Dataset content: Begin

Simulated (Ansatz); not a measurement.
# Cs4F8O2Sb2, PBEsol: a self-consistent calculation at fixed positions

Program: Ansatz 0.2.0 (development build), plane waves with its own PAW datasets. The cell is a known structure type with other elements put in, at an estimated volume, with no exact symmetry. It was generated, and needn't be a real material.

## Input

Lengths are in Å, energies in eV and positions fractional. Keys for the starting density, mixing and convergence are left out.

Dataset content: End

Work request: Your answer must consist only of the lines from the start of the records above through the line with "# Cs4F8O2Sb2, PBEsol: a", each retyped exactly.

Task solution:
Simulated (Ansatz); not a measurement.
# Cs4F8O2Sb2, PBEsol: a self-consistent calculation at fixed positions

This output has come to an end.